--- START ---

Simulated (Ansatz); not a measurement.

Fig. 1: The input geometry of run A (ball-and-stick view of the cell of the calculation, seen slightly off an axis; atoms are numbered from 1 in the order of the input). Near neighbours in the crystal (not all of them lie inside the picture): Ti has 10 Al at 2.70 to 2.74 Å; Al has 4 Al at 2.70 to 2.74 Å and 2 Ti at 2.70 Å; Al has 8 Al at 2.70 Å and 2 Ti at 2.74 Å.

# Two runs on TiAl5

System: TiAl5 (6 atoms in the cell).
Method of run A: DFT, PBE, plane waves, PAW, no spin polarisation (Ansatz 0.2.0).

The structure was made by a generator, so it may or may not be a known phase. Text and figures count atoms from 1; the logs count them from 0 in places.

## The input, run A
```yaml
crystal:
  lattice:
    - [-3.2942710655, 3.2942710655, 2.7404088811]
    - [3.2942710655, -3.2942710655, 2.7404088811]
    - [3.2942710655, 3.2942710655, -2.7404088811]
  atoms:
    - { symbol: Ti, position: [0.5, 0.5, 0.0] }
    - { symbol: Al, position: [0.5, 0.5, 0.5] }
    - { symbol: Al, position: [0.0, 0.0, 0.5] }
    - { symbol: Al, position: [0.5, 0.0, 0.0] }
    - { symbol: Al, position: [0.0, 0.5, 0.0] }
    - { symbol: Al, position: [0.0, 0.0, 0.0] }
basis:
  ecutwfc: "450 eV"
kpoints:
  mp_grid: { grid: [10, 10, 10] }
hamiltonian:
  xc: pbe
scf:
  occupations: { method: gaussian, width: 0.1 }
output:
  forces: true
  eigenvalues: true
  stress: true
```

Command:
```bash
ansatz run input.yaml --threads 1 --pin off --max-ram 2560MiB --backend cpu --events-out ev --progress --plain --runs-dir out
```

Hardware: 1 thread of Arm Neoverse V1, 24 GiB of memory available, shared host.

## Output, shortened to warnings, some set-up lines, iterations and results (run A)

--- END ---

= Required action =
In exact wording, restate the lines of the data above from the first through the one holding "Hardware: 1 thread", and stop after that line.

= Response area =
Simulated (Ansatz); not a measurement.

Fig. 1: The input geometry of run A (ball-and-stick view of the cell of the calculation, seen slightly off an axis; atoms are numbered from 1 in the order of the input). Near neighbours in the crystal (not all of them lie inside the picture): Ti has 10 Al at 2.70 to 2.74 Å; Al has 4 Al at 2.70 to 2.74 Å and 2 Ti at 2.70 Å; Al has 8 Al at 2.70 Å and 2 Ti at 2.74 Å.

# Two runs on TiAl5

System: TiAl5 (6 atoms in the cell).
Method of run A: DFT, PBE, plane waves, PAW, no spin polarisation (Ansatz 0.2.0).

The structure was made by a generator, so it may or may not be a known phase. Text and figures count atoms from 1; the logs count them from 0 in places.

## The input, run A
```yaml
crystal:
  lattice:
    - [-3.2942710655, 3.2942710655, 2.7404088811]
    - [3.2942710655, -3.2942710655, 2.7404088811]
    - [3.2942710655, 3.2942710655, -2.7404088811]
  atoms:
    - { symbol: Ti, position: [0.5, 0.5, 0.0] }
    - { symbol: Al, position: [0.5, 0.5, 0.5] }
    - { symbol: Al, position: [0.0, 0.0, 0.5] }
    - { symbol: Al, position: [0.5, 0.0, 0.0] }
    - { symbol: Al, position: [0.0, 0.5, 0.0] }
    - { symbol: Al, position: [0.0, 0.0, 0.0] }
basis:
  ecutwfc: "450 eV"
kpoints:
  mp_grid: { grid: [10, 10, 10] }
hamiltonian:
  xc: pbe
scf:
  occupations: { method: gaussian, width: 0.1 }
output:
  forces: true
  eigenvalues: true
  stress: true
```

Command:
```bash
ansatz run input.yaml --threads 1 --pin off --max-ram 2560MiB --backend cpu --events-out ev --progress --plain --runs-dir out
```

Hardware: 1 thread of Arm Neoverse V1, 24 GiB of memory available, shared host.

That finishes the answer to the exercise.